- [Assignment] Exact reproduction required: the lines below from the line with "Å | Re | Im |" to the line with "-13.3 | -20.5 |", both ends included, and no others.

- [Recorded data]
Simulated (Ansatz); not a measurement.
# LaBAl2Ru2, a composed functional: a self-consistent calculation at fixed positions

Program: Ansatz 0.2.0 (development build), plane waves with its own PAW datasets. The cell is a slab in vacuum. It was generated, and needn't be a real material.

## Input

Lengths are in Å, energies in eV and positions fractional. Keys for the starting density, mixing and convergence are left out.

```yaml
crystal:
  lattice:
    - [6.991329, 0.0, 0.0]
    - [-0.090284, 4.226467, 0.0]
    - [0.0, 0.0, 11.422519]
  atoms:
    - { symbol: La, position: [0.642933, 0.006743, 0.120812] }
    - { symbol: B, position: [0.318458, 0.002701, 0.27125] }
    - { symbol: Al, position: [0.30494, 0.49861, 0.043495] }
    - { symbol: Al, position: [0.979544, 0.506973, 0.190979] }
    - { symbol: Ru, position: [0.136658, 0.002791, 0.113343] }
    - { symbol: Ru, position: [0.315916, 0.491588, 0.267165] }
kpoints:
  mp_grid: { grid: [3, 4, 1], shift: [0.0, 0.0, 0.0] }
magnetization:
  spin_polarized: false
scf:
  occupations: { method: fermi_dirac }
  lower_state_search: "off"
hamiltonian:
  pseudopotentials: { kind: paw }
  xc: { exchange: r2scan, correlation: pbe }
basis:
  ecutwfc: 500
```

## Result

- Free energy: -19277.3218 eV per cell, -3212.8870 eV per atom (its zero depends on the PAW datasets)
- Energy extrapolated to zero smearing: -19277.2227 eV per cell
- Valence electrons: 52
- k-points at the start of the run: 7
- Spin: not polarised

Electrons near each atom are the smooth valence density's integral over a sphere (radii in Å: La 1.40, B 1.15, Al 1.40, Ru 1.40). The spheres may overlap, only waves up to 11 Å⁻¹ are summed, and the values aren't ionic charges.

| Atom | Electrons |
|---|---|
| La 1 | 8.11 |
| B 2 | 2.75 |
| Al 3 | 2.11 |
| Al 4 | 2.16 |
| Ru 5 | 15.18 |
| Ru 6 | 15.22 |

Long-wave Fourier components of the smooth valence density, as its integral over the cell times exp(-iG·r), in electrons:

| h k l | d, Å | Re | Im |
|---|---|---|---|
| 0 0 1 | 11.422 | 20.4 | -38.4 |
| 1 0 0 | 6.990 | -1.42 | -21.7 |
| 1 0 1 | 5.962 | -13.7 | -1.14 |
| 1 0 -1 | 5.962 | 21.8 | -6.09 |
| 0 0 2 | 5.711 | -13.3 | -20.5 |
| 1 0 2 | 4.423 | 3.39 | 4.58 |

- [Answer box]
| h k l | d, Å | Re | Im |
|---|---|---|---|
| 0 0 1 | 11.422 | 20.4 | -38.4 |
| 1 0 0 | 6.990 | -1.42 | -21.7 |
| 1 0 1 | 5.962 | -13.7 | -1.14 |
| 1 0 -1 | 5.962 | 21.8 | -6.09 |
| 0 0 2 | 5.711 | -13.3 | -20.5 |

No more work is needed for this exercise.